**Work task**: For this exercise, restate the data below with no change at all.

**Record extracts**:
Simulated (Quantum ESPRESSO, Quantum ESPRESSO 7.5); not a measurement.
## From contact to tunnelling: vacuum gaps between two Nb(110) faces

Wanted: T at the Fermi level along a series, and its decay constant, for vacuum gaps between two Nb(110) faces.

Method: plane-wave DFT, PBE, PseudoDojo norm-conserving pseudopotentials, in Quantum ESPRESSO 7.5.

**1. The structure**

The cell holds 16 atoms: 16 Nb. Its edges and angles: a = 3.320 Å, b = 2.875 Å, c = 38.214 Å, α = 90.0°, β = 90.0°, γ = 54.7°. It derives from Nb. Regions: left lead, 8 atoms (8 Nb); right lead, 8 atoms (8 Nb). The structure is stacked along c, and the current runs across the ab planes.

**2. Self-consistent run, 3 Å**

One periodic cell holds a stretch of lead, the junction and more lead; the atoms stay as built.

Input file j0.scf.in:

**Written reply**:
Simulated (Quantum ESPRESSO, Quantum ESPRESSO 7.5); not a measurement.
## From contact to tunnelling: vacuum gaps between two Nb(110) faces

Wanted: T at the Fermi level along a series, and its decay constant, for vacuum gaps between two Nb(110) faces.

Method: plane-wave DFT, PBE, PseudoDojo norm-conserving pseudopotentials, in Quantum ESPRESSO 7.5.

**1. The structure**

The cell holds 16 atoms: 16 Nb. Its edges and angles: a = 3.320 Å, b = 2.875 Å, c = 38.214 Å, α = 90.0°, β = 90.0°, γ = 54.7°. It derives from Nb. Regions: left lead, 8 atoms (8 Nb); right lead, 8 atoms (8 Nb). The structure is stacked along c, and the current runs across the ab planes.

**2. Self-consistent run, 3 Å**

One periodic cell holds a stretch of lead, the junction and more lead; the atoms stay as built.

Input file j0.scf.in:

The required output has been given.